- Assignment
Present the data once more in exactly its original form.

- Record set
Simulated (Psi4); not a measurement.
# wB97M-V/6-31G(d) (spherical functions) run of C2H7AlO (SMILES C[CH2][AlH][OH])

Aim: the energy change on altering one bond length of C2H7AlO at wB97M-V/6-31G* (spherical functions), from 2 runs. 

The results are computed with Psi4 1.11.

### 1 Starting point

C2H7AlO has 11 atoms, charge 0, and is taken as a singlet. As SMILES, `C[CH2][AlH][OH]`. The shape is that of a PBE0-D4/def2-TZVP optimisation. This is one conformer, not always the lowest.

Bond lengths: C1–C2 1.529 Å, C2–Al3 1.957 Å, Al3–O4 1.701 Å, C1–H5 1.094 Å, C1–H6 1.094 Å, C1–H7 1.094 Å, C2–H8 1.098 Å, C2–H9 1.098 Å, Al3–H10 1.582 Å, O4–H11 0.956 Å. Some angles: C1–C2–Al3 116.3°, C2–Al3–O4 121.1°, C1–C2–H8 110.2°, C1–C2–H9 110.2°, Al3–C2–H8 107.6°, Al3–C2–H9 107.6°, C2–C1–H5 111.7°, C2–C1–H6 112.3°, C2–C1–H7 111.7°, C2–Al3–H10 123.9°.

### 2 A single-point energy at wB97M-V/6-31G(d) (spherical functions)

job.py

- Your response
Simulated (Psi4); not a measurement.
# wB97M-V/6-31G(d) (spherical functions) run of C2H7AlO (SMILES C[CH2][AlH][OH])

Aim: the energy change on altering one bond length of C2H7AlO at wB97M-V/6-31G* (spherical functions), from 2 runs. 

The results are computed with Psi4 1.11.

### 1 Starting point

C2H7AlO has 11 atoms, charge 0, and is taken as a singlet. As SMILES, `C[CH2][AlH][OH]`. The shape is that of a PBE0-D4/def2-TZVP optimisation. This is one conformer, not always the lowest.

Bond lengths: C1–C2 1.529 Å, C2–Al3 1.957 Å, Al3–O4 1.701 Å, C1–H5 1.094 Å, C1–H6 1.094 Å, C1–H7 1.094 Å, C2–H8 1.098 Å, C2–H9 1.098 Å, Al3–H10 1.582 Å, O4–H11 0.956 Å. Some angles: C1–C2–Al3 116.3°, C2–Al3–O4 121.1°, C1–C2–H8 110.2°, C1–C2–H9 110.2°, Al3–C2–H8 107.6°, Al3–C2–H9 107.6°, C2–C1–H5 111.7°, C2–C1–H6 112.3°, C2–C1–H7 111.7°, C2–Al3–H10 123.9°.

### 2 A single-point energy at wB97M-V/6-31G(d) (spherical functions)

job.py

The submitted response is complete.